========

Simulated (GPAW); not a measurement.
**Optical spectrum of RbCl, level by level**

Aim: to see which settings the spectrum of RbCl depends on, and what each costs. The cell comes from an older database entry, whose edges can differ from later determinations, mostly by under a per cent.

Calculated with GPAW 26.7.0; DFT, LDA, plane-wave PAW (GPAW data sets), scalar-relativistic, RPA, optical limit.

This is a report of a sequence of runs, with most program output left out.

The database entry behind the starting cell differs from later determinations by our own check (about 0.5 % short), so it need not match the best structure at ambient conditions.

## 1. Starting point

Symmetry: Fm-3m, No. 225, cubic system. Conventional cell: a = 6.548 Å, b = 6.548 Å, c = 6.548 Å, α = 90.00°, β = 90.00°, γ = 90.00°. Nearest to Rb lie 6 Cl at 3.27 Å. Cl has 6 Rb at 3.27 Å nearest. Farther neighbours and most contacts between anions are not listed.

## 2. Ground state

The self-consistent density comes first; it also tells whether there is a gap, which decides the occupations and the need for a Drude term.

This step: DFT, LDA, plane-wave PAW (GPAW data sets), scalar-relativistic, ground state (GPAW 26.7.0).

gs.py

========

◆ Activity:
Restate each record above exactly, leaving nothing out.

◆ Response:
Simulated (GPAW); not a measurement.
**Optical spectrum of RbCl, level by level**

Aim: to see which settings the spectrum of RbCl depends on, and what each costs. The cell comes from an older database entry, whose edges can differ from later determinations, mostly by under a per cent.

Calculated with GPAW 26.7.0; DFT, LDA, plane-wave PAW (GPAW data sets), scalar-relativistic, RPA, optical limit.

This is a report of a sequence of runs, with most program output left out.

The database entry behind the starting cell differs from later determinations by our own check (about 0.5 % short), so it need not match the best structure at ambient conditions.

## 1. Starting point

Symmetry: Fm-3m, No. 225, cubic system. Conventional cell: a = 6.548 Å, b = 6.548 Å, c = 6.548 Å, α = 90.00°, β = 90.00°, γ = 90.00°. Nearest to Rb lie 6 Cl at 3.27 Å. Cl has 6 Rb at 3.27 Å nearest. Farther neighbours and most contacts between anions are not listed.

## 2. Ground state

The self-consistent density comes first; it also tells whether there is a gap, which decides the occupations and the need for a Drude term.

This step: DFT, LDA, plane-wave PAW (GPAW data sets), scalar-relativistic, ground state (GPAW 26.7.0).

gs.py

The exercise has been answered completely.